→ REQUIRED ACTION: Where the records below reach the line containing "## (1) The structure", start transcribing, and end with the line containing "## (2) Script", exactly and with nothing else added.

■ ■ ■

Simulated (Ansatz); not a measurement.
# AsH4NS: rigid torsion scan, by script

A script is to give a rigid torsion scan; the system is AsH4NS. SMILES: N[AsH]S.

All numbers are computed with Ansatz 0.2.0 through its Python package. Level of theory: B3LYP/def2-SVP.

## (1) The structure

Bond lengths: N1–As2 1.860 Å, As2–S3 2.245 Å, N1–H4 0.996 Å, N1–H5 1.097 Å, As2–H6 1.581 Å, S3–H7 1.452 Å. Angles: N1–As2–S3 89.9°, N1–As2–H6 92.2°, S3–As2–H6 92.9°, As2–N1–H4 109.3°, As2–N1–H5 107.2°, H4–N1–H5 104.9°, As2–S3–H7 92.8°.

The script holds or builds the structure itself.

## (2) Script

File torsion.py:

■ ■ ■

→ EXERCISE ANSWER:
## (1) The structure

Bond lengths: N1–As2 1.860 Å, As2–S3 2.245 Å, N1–H4 0.996 Å, N1–H5 1.097 Å, As2–H6 1.581 Å, S3–H7 1.452 Å. Angles: N1–As2–S3 89.9°, N1–As2–H6 92.2°, S3–As2–H6 92.9°, As2–N1–H4 109.3°, As2–N1–H5 107.2°, H4–N1–H5 104.9°, As2–S3–H7 92.8°.

The script holds or builds the structure itself.

## (2) Script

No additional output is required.